-- RECORD SET --
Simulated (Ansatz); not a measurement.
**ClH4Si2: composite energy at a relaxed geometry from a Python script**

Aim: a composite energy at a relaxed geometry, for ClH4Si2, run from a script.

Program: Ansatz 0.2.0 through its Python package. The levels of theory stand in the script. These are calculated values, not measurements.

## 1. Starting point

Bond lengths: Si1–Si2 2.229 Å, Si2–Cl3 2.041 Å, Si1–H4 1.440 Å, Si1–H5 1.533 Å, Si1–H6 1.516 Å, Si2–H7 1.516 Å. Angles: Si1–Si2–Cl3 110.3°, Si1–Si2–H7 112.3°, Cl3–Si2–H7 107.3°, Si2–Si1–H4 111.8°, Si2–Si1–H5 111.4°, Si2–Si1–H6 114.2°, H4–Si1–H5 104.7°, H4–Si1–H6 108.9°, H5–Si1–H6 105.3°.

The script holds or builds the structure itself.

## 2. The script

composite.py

-- EXERCISE --
The records above, in their entirety, need to be set down again exactly.

-- REPLY --
Simulated (Ansatz); not a measurement.
**ClH4Si2: composite energy at a relaxed geometry from a Python script**

Aim: a composite energy at a relaxed geometry, for ClH4Si2, run from a script.

Program: Ansatz 0.2.0 through its Python package. The levels of theory stand in the script. These are calculated values, not measurements.

## 1. Starting point

Bond lengths: Si1–Si2 2.229 Å, Si2–Cl3 2.041 Å, Si1–H4 1.440 Å, Si1–H5 1.533 Å, Si1–H6 1.516 Å, Si2–H7 1.516 Å. Angles: Si1–Si2–Cl3 110.3°, Si1–Si2–H7 112.3°, Cl3–Si2–H7 107.3°, Si2–Si1–H4 111.8°, Si2–Si1–H5 111.4°, Si2–Si1–H6 114.2°, H4–Si1–H5 104.7°, H4–Si1–H6 108.9°, H5–Si1–H6 105.3°.

The script holds or builds the structure itself.

## 2. The script

composite.py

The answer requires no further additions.